▬▬▬▬▬▬

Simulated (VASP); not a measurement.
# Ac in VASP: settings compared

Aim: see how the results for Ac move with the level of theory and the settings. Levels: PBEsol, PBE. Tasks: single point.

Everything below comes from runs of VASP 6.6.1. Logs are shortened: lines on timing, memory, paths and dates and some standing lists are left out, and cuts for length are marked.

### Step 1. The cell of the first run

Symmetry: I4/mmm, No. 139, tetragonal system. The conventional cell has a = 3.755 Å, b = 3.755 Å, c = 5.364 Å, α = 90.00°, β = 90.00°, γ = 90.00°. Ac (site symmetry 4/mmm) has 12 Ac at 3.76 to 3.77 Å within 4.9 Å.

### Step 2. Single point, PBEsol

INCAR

▬▬▬▬▬▬

*WORK ORDER*
Transcribe every record above exactly as it appears.

*ANSWER BOX*
Simulated (VASP); not a measurement.
# Ac in VASP: settings compared

Aim: see how the results for Ac move with the level of theory and the settings. Levels: PBEsol, PBE. Tasks: single point.

Everything below comes from runs of VASP 6.6.1. Logs are shortened: lines on timing, memory, paths and dates and some standing lists are left out, and cuts for length are marked.

### Step 1. The cell of the first run

Symmetry: I4/mmm, No. 139, tetragonal system. The conventional cell has a = 3.755 Å, b = 3.755 Å, c = 5.364 Å, α = 90.00°, β = 90.00°, γ = 90.00°. Ac (site symmetry 4/mmm) has 12 Ac at 3.76 to 3.77 Å within 4.9 Å.

### Step 2. Single point, PBEsol

INCAR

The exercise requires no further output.